--------------------------------
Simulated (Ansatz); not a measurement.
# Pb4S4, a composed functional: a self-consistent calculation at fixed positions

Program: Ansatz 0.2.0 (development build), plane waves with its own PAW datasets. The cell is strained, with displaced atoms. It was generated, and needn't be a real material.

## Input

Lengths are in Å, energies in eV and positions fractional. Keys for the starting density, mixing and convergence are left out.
--------------------------------

- **Assigned task**: Once you reach the line containing "# Pb4S4, a composed", include it and stop; until then, reproduce each line of the listing from its start exactly.

- **Exercise result**:
Simulated (Ansatz); not a measurement.
# Pb4S4, a composed functional: a self-consistent calculation at fixed positions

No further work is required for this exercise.